[Available data]
^^^^
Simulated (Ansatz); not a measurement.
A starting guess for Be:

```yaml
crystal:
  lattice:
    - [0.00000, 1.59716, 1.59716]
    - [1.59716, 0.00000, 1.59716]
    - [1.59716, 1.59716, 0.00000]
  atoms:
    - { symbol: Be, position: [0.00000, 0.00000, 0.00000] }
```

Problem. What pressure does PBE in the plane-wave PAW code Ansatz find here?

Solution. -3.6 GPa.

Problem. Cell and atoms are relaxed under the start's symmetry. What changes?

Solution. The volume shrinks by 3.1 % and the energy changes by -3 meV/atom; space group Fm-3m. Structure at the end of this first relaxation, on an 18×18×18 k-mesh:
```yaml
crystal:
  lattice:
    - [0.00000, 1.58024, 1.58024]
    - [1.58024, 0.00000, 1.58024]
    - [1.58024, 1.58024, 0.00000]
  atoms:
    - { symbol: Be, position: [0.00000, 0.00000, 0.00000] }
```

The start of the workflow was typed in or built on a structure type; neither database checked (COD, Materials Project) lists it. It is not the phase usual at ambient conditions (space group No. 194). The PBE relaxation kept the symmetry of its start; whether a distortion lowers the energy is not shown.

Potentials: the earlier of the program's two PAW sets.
^^^^

[Action item] When the line with "A starting guess" is reached in the data above, begin copying, and stop after the line with "The start of"; copy each line exactly, both ends included.

[Response]
A starting guess for Be:

```yaml
crystal:
  lattice:
    - [0.00000, 1.59716, 1.59716]
    - [1.59716, 0.00000, 1.59716]
    - [1.59716, 1.59716, 0.00000]
  atoms:
    - { symbol: Be, position: [0.00000, 0.00000, 0.00000] }
```

Problem. What pressure does PBE in the plane-wave PAW code Ansatz find here?

Solution. -3.6 GPa.

Problem. Cell and atoms are relaxed under the start's symmetry. What changes?

Solution. The volume shrinks by 3.1 % and the energy changes by -3 meV/atom; space group Fm-3m. Structure at the end of this first relaxation, on an 18×18×18 k-mesh:
```yaml
crystal:
  lattice:
    - [0.00000, 1.58024, 1.58024]
    - [1.58024, 0.00000, 1.58024]
    - [1.58024, 1.58024, 0.00000]
  atoms:
    - { symbol: Be, position: [0.00000, 0.00000, 0.00000] }
```

The start of the workflow was typed in or built on a structure type; neither database checked (COD, Materials Project) lists it. It is not the phase usual at ambient conditions (space group No. 194). The PBE relaxation kept the symmetry of its start; whether a distortion lowers the energy is not shown.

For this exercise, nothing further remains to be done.